## Extracted information
BEGIN
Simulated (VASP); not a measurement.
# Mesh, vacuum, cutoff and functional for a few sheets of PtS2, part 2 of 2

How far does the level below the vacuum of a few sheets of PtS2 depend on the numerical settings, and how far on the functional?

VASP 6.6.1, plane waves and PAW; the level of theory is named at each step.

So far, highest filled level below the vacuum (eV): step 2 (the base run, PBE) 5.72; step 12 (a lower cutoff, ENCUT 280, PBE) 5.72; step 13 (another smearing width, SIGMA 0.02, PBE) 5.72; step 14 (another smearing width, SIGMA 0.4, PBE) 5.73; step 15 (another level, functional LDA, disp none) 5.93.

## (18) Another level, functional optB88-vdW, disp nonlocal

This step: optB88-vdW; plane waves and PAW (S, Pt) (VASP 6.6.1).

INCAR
END

## Activity
Without altering a single word, transcribe the entries above.

## Problem solution
Simulated (VASP); not a measurement.
# Mesh, vacuum, cutoff and functional for a few sheets of PtS2, part 2 of 2

How far does the level below the vacuum of a few sheets of PtS2 depend on the numerical settings, and how far on the functional?

VASP 6.6.1, plane waves and PAW; the level of theory is named at each step.

So far, highest filled level below the vacuum (eV): step 2 (the base run, PBE) 5.72; step 12 (a lower cutoff, ENCUT 280, PBE) 5.72; step 13 (another smearing width, SIGMA 0.02, PBE) 5.72; step 14 (another smearing width, SIGMA 0.4, PBE) 5.73; step 15 (another level, functional LDA, disp none) 5.93.

## (18) Another level, functional optB88-vdW, disp nonlocal

This step: optB88-vdW; plane waves and PAW (S, Pt) (VASP 6.6.1).

INCAR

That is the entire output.